> Data listing
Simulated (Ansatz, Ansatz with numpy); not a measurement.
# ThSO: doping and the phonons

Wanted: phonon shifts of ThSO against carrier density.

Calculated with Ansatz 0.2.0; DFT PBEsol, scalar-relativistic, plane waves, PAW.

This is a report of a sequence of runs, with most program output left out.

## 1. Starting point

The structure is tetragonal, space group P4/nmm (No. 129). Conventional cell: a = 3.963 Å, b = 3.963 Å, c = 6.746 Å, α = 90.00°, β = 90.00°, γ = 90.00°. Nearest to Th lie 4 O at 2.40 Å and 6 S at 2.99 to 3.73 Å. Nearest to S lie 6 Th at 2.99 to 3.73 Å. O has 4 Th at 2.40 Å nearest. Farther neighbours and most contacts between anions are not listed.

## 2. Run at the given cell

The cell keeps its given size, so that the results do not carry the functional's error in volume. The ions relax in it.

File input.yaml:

> Exercise
Copy range, inclusive: the line holding "Calculated with Ansatz" to the line holding "The cell keeps". Reproduce exactly those lines of the records above and no others.

> Your response
Calculated with Ansatz 0.2.0; DFT PBEsol, scalar-relativistic, plane waves, PAW.

This is a report of a sequence of runs, with most program output left out.

## 1. Starting point

The structure is tetragonal, space group P4/nmm (No. 129). Conventional cell: a = 3.963 Å, b = 3.963 Å, c = 6.746 Å, α = 90.00°, β = 90.00°, γ = 90.00°. Nearest to Th lie 4 O at 2.40 Å and 6 S at 2.99 to 3.73 Å. Nearest to S lie 6 Th at 2.99 to 3.73 Å. O has 4 Th at 2.40 Å nearest. Farther neighbours and most contacts between anions are not listed.

## 2. Run at the given cell

The cell keeps its given size, so that the results do not carry the functional's error in volume. The ions relax in it.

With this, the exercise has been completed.